- **Required action**
Of the material below, the lines to be retyped are those from the line containing "- Energy extrapolated" through the line containing "4 | 11.34 |", inclusive; reproduce them exactly.

──────

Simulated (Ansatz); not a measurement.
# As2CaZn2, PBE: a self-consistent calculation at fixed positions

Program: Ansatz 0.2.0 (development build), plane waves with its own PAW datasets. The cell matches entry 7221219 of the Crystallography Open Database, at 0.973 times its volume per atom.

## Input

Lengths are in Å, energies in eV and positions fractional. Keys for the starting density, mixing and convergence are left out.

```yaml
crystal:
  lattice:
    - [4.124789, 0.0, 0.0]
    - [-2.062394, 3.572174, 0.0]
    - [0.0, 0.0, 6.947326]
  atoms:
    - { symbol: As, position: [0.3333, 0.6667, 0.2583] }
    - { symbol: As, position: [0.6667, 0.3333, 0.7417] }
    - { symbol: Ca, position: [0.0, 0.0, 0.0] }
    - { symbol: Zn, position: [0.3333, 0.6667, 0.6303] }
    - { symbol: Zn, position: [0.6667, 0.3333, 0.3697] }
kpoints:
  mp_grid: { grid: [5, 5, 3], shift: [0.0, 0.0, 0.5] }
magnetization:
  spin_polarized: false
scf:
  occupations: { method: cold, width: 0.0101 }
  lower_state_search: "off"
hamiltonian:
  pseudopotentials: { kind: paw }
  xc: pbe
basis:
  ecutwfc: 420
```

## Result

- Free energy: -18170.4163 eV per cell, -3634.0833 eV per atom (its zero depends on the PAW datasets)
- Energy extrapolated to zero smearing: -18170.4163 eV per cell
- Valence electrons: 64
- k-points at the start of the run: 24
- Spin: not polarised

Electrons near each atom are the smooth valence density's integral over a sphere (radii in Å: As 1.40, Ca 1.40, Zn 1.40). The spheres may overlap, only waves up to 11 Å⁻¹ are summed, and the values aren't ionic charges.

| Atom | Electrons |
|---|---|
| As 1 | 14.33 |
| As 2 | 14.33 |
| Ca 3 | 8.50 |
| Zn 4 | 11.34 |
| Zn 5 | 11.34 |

──────

- **Written answer**
- Energy extrapolated to zero smearing: -18170.4163 eV per cell
- Valence electrons: 64
- k-points at the start of the run: 24
- Spin: not polarised

Electrons near each atom are the smooth valence density's integral over a sphere (radii in Å: As 1.40, Ca 1.40, Zn 1.40). The spheres may overlap, only waves up to 11 Å⁻¹ are summed, and the values aren't ionic charges.

| Atom | Electrons |
|---|---|
| As 1 | 14.33 |
| As 2 | 14.33 |
| Ca 3 | 8.50 |
| Zn 4 | 11.34 |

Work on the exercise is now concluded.